All lines from the opening of the entries below through the line containing "1.58e-7 | 4.94e-6 |" must be output exactly as they appear, with no other lines.

+++ DATA
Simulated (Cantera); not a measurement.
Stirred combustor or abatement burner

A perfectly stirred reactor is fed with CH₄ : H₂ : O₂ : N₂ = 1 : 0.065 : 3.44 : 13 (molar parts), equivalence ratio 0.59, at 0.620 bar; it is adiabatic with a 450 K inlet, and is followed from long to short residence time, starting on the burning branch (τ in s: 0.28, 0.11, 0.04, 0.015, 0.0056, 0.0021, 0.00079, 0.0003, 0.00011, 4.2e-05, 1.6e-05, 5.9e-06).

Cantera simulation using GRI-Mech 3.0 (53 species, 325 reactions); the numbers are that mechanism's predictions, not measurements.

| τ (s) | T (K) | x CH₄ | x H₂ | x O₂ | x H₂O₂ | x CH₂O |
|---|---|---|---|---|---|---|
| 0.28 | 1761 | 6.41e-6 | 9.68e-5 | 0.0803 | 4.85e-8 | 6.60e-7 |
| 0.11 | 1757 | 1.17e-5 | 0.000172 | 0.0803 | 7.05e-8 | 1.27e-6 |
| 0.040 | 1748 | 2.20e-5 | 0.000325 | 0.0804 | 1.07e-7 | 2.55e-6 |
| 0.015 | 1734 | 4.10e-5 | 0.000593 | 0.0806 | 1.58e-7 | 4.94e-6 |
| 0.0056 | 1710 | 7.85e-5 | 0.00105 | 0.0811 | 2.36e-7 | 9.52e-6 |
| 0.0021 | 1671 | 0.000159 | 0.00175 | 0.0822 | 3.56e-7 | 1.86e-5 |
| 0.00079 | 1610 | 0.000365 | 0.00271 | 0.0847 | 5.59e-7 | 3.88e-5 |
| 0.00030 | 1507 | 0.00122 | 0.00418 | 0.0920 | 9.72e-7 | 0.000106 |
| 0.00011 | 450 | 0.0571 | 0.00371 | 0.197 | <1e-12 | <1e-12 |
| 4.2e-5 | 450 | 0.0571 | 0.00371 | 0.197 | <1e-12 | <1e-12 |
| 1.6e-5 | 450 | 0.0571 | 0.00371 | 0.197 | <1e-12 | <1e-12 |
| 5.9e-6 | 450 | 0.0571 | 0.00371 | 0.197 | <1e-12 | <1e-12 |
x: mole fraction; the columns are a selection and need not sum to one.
++++++

YOUR RESPONSE:
Simulated (Cantera); not a measurement.
Stirred combustor or abatement burner

A perfectly stirred reactor is fed with CH₄ : H₂ : O₂ : N₂ = 1 : 0.065 : 3.44 : 13 (molar parts), equivalence ratio 0.59, at 0.620 bar; it is adiabatic with a 450 K inlet, and is followed from long to short residence time, starting on the burning branch (τ in s: 0.28, 0.11, 0.04, 0.015, 0.0056, 0.0021, 0.00079, 0.0003, 0.00011, 4.2e-05, 1.6e-05, 5.9e-06).

Cantera simulation using GRI-Mech 3.0 (53 species, 325 reactions); the numbers are that mechanism's predictions, not measurements.

| τ (s) | T (K) | x CH₄ | x H₂ | x O₂ | x H₂O₂ | x CH₂O |
|---|---|---|---|---|---|---|
| 0.28 | 1761 | 6.41e-6 | 9.68e-5 | 0.0803 | 4.85e-8 | 6.60e-7 |
| 0.11 | 1757 | 1.17e-5 | 0.000172 | 0.0803 | 7.05e-8 | 1.27e-6 |
| 0.040 | 1748 | 2.20e-5 | 0.000325 | 0.0804 | 1.07e-7 | 2.55e-6 |
| 0.015 | 1734 | 4.10e-5 | 0.000593 | 0.0806 | 1.58e-7 | 4.94e-6 |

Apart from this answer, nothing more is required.